%%

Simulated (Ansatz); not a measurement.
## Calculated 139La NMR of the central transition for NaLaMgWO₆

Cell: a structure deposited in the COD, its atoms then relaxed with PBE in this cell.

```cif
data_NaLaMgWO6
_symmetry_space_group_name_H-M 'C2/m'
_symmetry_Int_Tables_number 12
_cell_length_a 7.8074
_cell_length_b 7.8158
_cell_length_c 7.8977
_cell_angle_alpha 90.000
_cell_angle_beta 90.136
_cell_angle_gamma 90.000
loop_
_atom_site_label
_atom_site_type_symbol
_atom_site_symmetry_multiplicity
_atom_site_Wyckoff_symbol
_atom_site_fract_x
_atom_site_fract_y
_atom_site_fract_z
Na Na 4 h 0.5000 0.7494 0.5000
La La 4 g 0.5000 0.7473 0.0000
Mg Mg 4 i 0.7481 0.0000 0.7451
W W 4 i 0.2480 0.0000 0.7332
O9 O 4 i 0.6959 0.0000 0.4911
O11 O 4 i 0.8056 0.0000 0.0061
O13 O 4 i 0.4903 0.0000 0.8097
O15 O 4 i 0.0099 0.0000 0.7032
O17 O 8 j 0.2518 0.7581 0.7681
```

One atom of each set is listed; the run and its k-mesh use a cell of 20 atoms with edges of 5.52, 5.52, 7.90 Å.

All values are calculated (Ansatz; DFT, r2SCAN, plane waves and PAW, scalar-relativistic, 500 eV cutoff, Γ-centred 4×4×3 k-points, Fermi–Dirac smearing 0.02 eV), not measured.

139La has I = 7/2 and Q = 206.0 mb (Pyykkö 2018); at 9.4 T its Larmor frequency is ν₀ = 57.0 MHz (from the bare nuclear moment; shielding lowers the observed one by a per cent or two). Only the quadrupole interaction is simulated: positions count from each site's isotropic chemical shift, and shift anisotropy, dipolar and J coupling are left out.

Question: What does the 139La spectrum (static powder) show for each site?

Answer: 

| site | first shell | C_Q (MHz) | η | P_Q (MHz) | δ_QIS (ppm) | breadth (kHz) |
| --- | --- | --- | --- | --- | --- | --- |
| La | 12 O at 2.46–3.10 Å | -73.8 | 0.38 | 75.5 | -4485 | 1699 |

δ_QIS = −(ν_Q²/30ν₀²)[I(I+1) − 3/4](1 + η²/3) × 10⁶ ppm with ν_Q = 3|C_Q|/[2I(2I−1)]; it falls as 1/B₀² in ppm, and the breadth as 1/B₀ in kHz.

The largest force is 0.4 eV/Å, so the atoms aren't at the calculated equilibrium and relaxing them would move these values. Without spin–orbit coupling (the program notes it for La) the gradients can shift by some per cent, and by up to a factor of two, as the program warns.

%%

When you reach the line in the material above that holds "139La has I", begin reproducing lines exactly, and stop after the line that holds "δ_QIS = −(ν_Q²/30ν₀²)[I(I+1)".

139La has I = 7/2 and Q = 206.0 mb (Pyykkö 2018); at 9.4 T its Larmor frequency is ν₀ = 57.0 MHz (from the bare nuclear moment; shielding lowers the observed one by a per cent or two). Only the quadrupole interaction is simulated: positions count from each site's isotropic chemical shift, and shift anisotropy, dipolar and J coupling are left out.

Question: What does the 139La spectrum (static powder) show for each site?

Answer: 

| site | first shell | C_Q (MHz) | η | P_Q (MHz) | δ_QIS (ppm) | breadth (kHz) |
| --- | --- | --- | --- | --- | --- | --- |
| La | 12 O at 2.46–3.10 Å | -73.8 | 0.38 | 75.5 | -4485 | 1699 |

δ_QIS = −(ν_Q²/30ν₀²)[I(I+1) − 3/4](1 + η²/3) × 10⁶ ppm with ν_Q = 3|C_Q|/[2I(2I−1)]; it falls as 1/B₀² in ppm, and the breadth as 1/B₀ in kHz.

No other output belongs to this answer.